Assigned task -> Reproduce only the stretch of entries below that begins at the first line and ends at the line holding "Solution. Indirect, X → R.".

▬▬▬▬▬▬

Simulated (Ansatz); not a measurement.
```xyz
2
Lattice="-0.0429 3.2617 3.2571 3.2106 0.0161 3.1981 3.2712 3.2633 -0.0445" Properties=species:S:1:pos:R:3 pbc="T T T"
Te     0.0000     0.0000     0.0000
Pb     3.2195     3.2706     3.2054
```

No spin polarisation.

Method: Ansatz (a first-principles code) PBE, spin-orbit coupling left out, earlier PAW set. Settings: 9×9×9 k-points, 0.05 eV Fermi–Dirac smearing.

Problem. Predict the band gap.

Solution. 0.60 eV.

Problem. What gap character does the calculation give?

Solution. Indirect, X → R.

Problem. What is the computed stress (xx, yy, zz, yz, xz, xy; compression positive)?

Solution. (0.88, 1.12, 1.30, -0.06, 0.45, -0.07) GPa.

▬▬▬▬▬▬

Solution ->
Simulated (Ansatz); not a measurement.
```xyz
2
Lattice="-0.0429 3.2617 3.2571 3.2106 0.0161 3.1981 3.2712 3.2633 -0.0445" Properties=species:S:1:pos:R:3 pbc="T T T"
Te     0.0000     0.0000     0.0000
Pb     3.2195     3.2706     3.2054
```

No spin polarisation.

Method: Ansatz (a first-principles code) PBE, spin-orbit coupling left out, earlier PAW set. Settings: 9×9×9 k-points, 0.05 eV Fermi–Dirac smearing.

Problem. Predict the band gap.

Solution. 0.60 eV.

Problem. What gap character does the calculation give?

Solution. Indirect, X → R.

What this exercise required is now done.